- - - - - - -
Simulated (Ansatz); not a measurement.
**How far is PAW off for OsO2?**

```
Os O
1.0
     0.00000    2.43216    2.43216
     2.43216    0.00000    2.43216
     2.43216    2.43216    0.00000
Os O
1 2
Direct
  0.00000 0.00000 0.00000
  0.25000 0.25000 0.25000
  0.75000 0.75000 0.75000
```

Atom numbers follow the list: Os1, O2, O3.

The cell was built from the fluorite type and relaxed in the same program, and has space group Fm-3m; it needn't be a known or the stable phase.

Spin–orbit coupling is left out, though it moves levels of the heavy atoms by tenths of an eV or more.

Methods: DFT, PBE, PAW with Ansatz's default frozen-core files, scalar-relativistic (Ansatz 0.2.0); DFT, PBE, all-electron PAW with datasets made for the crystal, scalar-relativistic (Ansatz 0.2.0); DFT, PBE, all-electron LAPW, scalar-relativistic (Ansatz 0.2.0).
- - - - - - -

## Work task
A verbatim copy of the listing is needed.

## Written reply
Simulated (Ansatz); not a measurement.
**How far is PAW off for OsO2?**

```
Os O
1.0
     0.00000    2.43216    2.43216
     2.43216    0.00000    2.43216
     2.43216    2.43216    0.00000
Os O
1 2
Direct
  0.00000 0.00000 0.00000
  0.25000 0.25000 0.25000
  0.75000 0.75000 0.75000
```

Atom numbers follow the list: Os1, O2, O3.

The cell was built from the fluorite type and relaxed in the same program, and has space group Fm-3m; it needn't be a known or the stable phase.

Spin–orbit coupling is left out, though it moves levels of the heavy atoms by tenths of an eV or more.

Methods: DFT, PBE, PAW with Ansatz's default frozen-core files, scalar-relativistic (Ansatz 0.2.0); DFT, PBE, all-electron PAW with datasets made for the crystal, scalar-relativistic (Ansatz 0.2.0); DFT, PBE, all-electron LAPW, scalar-relativistic (Ansatz 0.2.0).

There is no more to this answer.